## Excerpted records
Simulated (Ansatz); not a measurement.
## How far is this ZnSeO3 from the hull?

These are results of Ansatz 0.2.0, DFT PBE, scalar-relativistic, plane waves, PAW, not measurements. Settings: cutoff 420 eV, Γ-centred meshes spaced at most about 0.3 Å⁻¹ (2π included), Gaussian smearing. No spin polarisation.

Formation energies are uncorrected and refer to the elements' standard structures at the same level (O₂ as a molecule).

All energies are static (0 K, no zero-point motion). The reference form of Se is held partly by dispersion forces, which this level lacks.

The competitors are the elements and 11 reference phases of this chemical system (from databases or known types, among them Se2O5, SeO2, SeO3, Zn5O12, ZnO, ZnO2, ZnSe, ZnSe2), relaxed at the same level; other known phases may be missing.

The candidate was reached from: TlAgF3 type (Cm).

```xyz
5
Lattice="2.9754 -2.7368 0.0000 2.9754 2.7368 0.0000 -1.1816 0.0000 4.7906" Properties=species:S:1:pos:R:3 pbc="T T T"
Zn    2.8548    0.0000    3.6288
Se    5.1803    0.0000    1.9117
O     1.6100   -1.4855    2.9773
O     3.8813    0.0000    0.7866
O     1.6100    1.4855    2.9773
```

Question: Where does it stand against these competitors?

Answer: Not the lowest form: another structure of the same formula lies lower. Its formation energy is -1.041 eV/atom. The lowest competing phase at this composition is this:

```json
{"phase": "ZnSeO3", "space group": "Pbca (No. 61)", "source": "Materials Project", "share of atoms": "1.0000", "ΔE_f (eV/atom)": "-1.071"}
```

## Brief
What you return should be exactly the lines above, starting at the one with "These are results" and ending at the one with "All energies are", and nothing else.

## Exercise output
These are results of Ansatz 0.2.0, DFT PBE, scalar-relativistic, plane waves, PAW, not measurements. Settings: cutoff 420 eV, Γ-centred meshes spaced at most about 0.3 Å⁻¹ (2π included), Gaussian smearing. No spin polarisation.

Formation energies are uncorrected and refer to the elements' standard structures at the same level (O₂ as a molecule).

All energies are static (0 K, no zero-point motion). The reference form of Se is held partly by dispersion forces, which this level lacks.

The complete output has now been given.